## Work request
In the listing below, print exactly the lines from the first through the one that contains "levels of theory**".

## Records supplied
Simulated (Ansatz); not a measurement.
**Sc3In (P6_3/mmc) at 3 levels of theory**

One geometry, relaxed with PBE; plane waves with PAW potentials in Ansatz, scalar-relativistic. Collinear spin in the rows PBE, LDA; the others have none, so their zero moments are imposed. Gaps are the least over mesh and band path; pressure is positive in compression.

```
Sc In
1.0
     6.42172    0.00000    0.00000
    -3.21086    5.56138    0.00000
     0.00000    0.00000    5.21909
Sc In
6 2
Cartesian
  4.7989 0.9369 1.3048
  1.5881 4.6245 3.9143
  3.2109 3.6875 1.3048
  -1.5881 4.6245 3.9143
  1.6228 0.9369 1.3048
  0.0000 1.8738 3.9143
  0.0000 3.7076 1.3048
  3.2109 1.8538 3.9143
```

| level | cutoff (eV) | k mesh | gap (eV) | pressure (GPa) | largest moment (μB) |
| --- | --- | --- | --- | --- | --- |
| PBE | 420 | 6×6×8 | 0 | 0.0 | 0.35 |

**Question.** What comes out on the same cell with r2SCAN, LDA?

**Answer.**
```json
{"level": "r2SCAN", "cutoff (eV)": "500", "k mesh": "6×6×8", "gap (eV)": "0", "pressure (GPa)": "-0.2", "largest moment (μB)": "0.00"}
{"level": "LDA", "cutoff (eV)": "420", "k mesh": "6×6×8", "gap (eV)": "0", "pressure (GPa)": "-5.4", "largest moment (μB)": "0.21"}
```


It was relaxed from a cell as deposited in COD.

## Written reply
Simulated (Ansatz); not a measurement.
**Sc3In (P6_3/mmc) at 3 levels of theory**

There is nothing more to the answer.